From the records below, please repeat exactly the line that has "# Bi4S4I4, a", the line that has "Program: Ansatz 0.2.0", and every line between them, and nothing else.

※
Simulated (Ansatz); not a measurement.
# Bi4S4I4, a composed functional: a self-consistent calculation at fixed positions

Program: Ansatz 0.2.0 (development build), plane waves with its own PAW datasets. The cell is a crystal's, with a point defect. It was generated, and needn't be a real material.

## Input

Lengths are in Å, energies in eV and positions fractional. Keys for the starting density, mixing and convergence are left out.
※

RESPONSE:
# Bi4S4I4, a composed functional: a self-consistent calculation at fixed positions

Program: Ansatz 0.2.0 (development build), plane waves with its own PAW datasets. The cell is a crystal's, with a point defect. It was generated, and needn't be a real material.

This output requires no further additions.